- DATASET EXTRACT
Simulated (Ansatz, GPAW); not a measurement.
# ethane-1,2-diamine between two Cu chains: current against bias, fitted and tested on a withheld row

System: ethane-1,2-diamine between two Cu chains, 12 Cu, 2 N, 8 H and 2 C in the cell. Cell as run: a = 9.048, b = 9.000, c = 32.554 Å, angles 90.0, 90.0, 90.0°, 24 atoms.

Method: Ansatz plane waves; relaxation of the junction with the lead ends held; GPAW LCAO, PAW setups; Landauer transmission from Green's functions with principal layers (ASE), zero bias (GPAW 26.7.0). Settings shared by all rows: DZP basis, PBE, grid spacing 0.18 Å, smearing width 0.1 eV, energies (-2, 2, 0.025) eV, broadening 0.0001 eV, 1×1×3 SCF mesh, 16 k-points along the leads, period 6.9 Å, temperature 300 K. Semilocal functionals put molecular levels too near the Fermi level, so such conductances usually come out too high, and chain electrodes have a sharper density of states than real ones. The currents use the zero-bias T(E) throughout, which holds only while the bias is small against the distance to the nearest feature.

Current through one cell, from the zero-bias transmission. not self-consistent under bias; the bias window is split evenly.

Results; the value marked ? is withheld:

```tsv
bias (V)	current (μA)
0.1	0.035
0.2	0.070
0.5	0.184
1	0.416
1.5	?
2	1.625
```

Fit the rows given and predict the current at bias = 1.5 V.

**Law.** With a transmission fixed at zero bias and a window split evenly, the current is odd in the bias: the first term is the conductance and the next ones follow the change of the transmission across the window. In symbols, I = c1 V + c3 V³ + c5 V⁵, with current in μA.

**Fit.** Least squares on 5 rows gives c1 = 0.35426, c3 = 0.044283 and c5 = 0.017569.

- REQUIREMENT
Every entry should be duplicated exactly as written.

- ANSWER AREA
Simulated (Ansatz, GPAW); not a measurement.
# ethane-1,2-diamine between two Cu chains: current against bias, fitted and tested on a withheld row

System: ethane-1,2-diamine between two Cu chains, 12 Cu, 2 N, 8 H and 2 C in the cell. Cell as run: a = 9.048, b = 9.000, c = 32.554 Å, angles 90.0, 90.0, 90.0°, 24 atoms.

Method: Ansatz plane waves; relaxation of the junction with the lead ends held; GPAW LCAO, PAW setups; Landauer transmission from Green's functions with principal layers (ASE), zero bias (GPAW 26.7.0). Settings shared by all rows: DZP basis, PBE, grid spacing 0.18 Å, smearing width 0.1 eV, energies (-2, 2, 0.025) eV, broadening 0.0001 eV, 1×1×3 SCF mesh, 16 k-points along the leads, period 6.9 Å, temperature 300 K. Semilocal functionals put molecular levels too near the Fermi level, so such conductances usually come out too high, and chain electrodes have a sharper density of states than real ones. The currents use the zero-bias T(E) throughout, which holds only while the bias is small against the distance to the nearest feature.

Current through one cell, from the zero-bias transmission. not self-consistent under bias; the bias window is split evenly.

Results; the value marked ? is withheld:

```tsv
bias (V)	current (μA)
0.1	0.035
0.2	0.070
0.5	0.184
1	0.416
1.5	?
2	1.625
```

Fit the rows given and predict the current at bias = 1.5 V.

**Law.** With a transmission fixed at zero bias and a window split evenly, the current is odd in the bias: the first term is the conductance and the next ones follow the change of the transmission across the window. In symbols, I = c1 V + c3 V³ + c5 V⁵, with current in μA.

**Fit.** Least squares on 5 rows gives c1 = 0.35426, c3 = 0.044283 and c5 = 0.017569.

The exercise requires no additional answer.